*** Begin section ***
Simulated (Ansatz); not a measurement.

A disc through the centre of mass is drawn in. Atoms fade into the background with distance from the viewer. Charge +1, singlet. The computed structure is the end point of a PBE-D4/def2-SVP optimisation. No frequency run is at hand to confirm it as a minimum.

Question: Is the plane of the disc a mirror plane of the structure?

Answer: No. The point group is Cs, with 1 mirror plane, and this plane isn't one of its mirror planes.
*** End section ***

> REQUIREMENT
The entire listing is to be reproduced without alteration.

> TASK ANSWER
Simulated (Ansatz); not a measurement.

A disc through the centre of mass is drawn in. Atoms fade into the background with distance from the viewer. Charge +1, singlet. The computed structure is the end point of a PBE-D4/def2-SVP optimisation. No frequency run is at hand to confirm it as a minimum.

Question: Is the plane of the disc a mirror plane of the structure?

Answer: No. The point group is Cs, with 1 mirror plane, and this plane isn't one of its mirror planes.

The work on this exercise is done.